*TASK ITEM*: From the very first line down to the line containing "VASP ran with", write out the material exactly as it appears, and no more.

*EXCERPTED RECORDS*:
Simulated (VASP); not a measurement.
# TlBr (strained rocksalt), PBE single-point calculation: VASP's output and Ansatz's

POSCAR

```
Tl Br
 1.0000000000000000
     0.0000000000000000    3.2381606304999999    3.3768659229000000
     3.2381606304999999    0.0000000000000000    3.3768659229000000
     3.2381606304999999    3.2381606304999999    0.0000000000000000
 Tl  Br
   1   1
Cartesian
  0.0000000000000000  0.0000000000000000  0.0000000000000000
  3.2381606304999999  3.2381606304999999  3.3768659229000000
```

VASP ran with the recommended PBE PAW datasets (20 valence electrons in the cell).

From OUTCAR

*SOLUTION*:
Simulated (VASP); not a measurement.
# TlBr (strained rocksalt), PBE single-point calculation: VASP's output and Ansatz's

POSCAR

```
Tl Br
 1.0000000000000000
     0.0000000000000000    3.2381606304999999    3.3768659229000000
     3.2381606304999999    0.0000000000000000    3.3768659229000000
     3.2381606304999999    3.2381606304999999    0.0000000000000000
 Tl  Br
   1   1
Cartesian
  0.0000000000000000  0.0000000000000000  0.0000000000000000
  3.2381606304999999  3.2381606304999999  3.3768659229000000
```

VASP ran with the recommended PBE PAW datasets (20 valence electrons in the cell).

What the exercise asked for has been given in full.